[[ Recorded information open ]]
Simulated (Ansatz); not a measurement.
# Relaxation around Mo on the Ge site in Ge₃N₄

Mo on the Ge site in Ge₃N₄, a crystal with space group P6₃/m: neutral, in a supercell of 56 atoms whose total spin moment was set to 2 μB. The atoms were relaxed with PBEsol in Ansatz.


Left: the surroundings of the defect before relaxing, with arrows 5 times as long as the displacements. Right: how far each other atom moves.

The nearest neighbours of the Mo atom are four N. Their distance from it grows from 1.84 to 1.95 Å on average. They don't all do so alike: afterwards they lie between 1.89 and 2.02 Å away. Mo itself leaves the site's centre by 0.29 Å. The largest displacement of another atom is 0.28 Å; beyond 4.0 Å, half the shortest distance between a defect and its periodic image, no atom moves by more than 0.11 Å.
[[ Recorded information closed ]]

▸ Work request:
The material above should be returned exactly, in full.

▸ Solution:
Simulated (Ansatz); not a measurement.
# Relaxation around Mo on the Ge site in Ge₃N₄

Mo on the Ge site in Ge₃N₄, a crystal with space group P6₃/m: neutral, in a supercell of 56 atoms whose total spin moment was set to 2 μB. The atoms were relaxed with PBEsol in Ansatz.


Left: the surroundings of the defect before relaxing, with arrows 5 times as long as the displacements. Right: how far each other atom moves.

The nearest neighbours of the Mo atom are four N. Their distance from it grows from 1.84 to 1.95 Å on average. They don't all do so alike: afterwards they lie between 1.89 and 2.02 Å away. Mo itself leaves the site's centre by 0.29 Å. The largest displacement of another atom is 0.28 Å; beyond 4.0 Å, half the shortest distance between a defect and its periodic image, no atom moves by more than 0.11 Å.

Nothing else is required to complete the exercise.